▶ _Supplied data_:
☆ ☆ ☆ ☆ ☆ ☆ ☆

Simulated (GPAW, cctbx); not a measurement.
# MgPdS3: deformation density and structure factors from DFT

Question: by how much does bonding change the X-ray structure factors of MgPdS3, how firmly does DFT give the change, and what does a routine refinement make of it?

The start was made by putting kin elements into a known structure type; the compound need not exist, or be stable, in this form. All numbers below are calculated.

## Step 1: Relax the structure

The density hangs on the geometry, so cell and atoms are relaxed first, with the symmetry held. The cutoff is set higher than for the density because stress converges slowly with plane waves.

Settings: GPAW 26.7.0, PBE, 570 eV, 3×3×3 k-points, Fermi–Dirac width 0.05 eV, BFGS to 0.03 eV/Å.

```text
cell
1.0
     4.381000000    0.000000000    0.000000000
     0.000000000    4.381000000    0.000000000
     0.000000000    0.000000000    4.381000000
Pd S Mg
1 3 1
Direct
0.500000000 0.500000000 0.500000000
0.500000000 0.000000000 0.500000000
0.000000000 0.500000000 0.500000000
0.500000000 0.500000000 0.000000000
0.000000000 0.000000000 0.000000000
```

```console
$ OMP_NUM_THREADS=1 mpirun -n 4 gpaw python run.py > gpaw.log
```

☆ ☆ ☆ ☆ ☆ ☆ ☆

▶ _Work instruction_:
Each record should be transcribed exactly as it was written.

▶ _Response area_:
Simulated (GPAW, cctbx); not a measurement.
# MgPdS3: deformation density and structure factors from DFT

Question: by how much does bonding change the X-ray structure factors of MgPdS3, how firmly does DFT give the change, and what does a routine refinement make of it?

The start was made by putting kin elements into a known structure type; the compound need not exist, or be stable, in this form. All numbers below are calculated.

## Step 1: Relax the structure

The density hangs on the geometry, so cell and atoms are relaxed first, with the symmetry held. The cutoff is set higher than for the density because stress converges slowly with plane waves.

Settings: GPAW 26.7.0, PBE, 570 eV, 3×3×3 k-points, Fermi–Dirac width 0.05 eV, BFGS to 0.03 eV/Å.

```text
cell
1.0
     4.381000000    0.000000000    0.000000000
     0.000000000    4.381000000    0.000000000
     0.000000000    0.000000000    4.381000000
Pd S Mg
1 3 1
Direct
0.500000000 0.500000000 0.500000000
0.500000000 0.000000000 0.500000000
0.000000000 0.500000000 0.500000000
0.500000000 0.500000000 0.000000000
0.000000000 0.000000000 0.000000000
```

```console
$ OMP_NUM_THREADS=1 mpirun -n 4 gpaw python run.py > gpaw.log
```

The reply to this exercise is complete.